EXERCISE — The whole listing below needs to be retyped without a single change.

RECORDS SHOWN —
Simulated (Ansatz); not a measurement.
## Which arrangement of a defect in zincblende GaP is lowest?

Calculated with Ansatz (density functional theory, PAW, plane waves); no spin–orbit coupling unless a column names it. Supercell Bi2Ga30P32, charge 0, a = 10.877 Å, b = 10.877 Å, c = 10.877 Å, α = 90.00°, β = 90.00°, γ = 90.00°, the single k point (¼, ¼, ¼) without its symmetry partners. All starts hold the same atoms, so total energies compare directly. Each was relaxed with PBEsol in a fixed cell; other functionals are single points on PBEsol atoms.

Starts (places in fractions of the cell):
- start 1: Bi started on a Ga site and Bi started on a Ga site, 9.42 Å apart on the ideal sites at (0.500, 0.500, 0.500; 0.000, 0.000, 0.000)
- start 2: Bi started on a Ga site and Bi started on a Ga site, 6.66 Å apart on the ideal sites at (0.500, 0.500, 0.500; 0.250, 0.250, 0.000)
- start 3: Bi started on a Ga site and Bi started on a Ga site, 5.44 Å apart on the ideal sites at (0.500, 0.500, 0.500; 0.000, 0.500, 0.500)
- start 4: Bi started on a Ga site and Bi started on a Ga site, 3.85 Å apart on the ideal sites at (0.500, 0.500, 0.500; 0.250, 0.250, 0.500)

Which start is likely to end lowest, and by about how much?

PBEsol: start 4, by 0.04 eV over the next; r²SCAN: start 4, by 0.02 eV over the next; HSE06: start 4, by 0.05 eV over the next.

EXERCISE OUTPUT —
Simulated (Ansatz); not a measurement.
## Which arrangement of a defect in zincblende GaP is lowest?

Calculated with Ansatz (density functional theory, PAW, plane waves); no spin–orbit coupling unless a column names it. Supercell Bi2Ga30P32, charge 0, a = 10.877 Å, b = 10.877 Å, c = 10.877 Å, α = 90.00°, β = 90.00°, γ = 90.00°, the single k point (¼, ¼, ¼) without its symmetry partners. All starts hold the same atoms, so total energies compare directly. Each was relaxed with PBEsol in a fixed cell; other functionals are single points on PBEsol atoms.

Starts (places in fractions of the cell):
- start 1: Bi started on a Ga site and Bi started on a Ga site, 9.42 Å apart on the ideal sites at (0.500, 0.500, 0.500; 0.000, 0.000, 0.000)
- start 2: Bi started on a Ga site and Bi started on a Ga site, 6.66 Å apart on the ideal sites at (0.500, 0.500, 0.500; 0.250, 0.250, 0.000)
- start 3: Bi started on a Ga site and Bi started on a Ga site, 5.44 Å apart on the ideal sites at (0.500, 0.500, 0.500; 0.000, 0.500, 0.500)
- start 4: Bi started on a Ga site and Bi started on a Ga site, 3.85 Å apart on the ideal sites at (0.500, 0.500, 0.500; 0.250, 0.250, 0.500)

Which start is likely to end lowest, and by about how much?

PBEsol: start 4, by 0.04 eV over the next; r²SCAN: start 4, by 0.02 eV over the next; HSE06: start 4, by 0.05 eV over the next.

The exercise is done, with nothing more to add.